#### [ASSIGNMENT]
In your answer, reproduce exactly the lines from the beginning of the listing below through the one containing "# Interface layers in Ti/MgO/Ti", and only those lines.

#### [PROVIDED MATERIAL]
Start of Block
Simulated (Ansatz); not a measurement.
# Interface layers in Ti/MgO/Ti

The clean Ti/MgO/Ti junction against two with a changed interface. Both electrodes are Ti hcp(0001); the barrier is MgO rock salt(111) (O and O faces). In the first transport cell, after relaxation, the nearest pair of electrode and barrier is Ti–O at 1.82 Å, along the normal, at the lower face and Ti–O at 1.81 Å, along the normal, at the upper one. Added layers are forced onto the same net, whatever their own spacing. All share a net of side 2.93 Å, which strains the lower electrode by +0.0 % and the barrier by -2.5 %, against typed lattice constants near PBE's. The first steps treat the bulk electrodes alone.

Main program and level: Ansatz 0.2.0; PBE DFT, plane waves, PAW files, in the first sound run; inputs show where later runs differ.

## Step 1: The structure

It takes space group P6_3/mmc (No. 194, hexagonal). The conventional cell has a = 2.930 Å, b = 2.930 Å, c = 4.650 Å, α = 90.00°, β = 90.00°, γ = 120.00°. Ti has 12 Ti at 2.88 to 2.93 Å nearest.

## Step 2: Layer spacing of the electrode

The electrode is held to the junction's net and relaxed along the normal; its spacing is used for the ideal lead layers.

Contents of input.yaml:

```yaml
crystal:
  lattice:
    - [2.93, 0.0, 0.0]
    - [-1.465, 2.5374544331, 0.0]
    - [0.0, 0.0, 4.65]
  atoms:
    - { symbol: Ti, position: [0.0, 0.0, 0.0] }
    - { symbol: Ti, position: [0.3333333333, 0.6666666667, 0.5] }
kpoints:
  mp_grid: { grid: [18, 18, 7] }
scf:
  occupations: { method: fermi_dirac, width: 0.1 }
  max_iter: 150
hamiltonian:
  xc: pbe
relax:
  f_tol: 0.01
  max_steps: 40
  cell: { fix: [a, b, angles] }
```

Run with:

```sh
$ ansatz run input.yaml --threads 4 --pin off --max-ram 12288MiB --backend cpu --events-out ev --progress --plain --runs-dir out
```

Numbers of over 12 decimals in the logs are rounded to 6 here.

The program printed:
End of Block

#### [ANSWER BOX]
Simulated (Ansatz); not a measurement.
# Interface layers in Ti/MgO/Ti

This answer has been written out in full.